TASK ITEM
Go through the entries below and print each one exactly.

RAW DATA
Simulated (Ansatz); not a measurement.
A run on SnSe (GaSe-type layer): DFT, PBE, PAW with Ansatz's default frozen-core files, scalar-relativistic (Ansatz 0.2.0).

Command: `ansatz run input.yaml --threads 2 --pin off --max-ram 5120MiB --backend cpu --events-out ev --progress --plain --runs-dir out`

EXERCISE RESULT
Simulated (Ansatz); not a measurement.
A run on SnSe (GaSe-type layer): DFT, PBE, PAW with Ansatz's default frozen-core files, scalar-relativistic (Ansatz 0.2.0).

Command: `ansatz run input.yaml --threads 2 --pin off --max-ram 5120MiB --backend cpu --events-out ev --progress --plain --runs-dir out`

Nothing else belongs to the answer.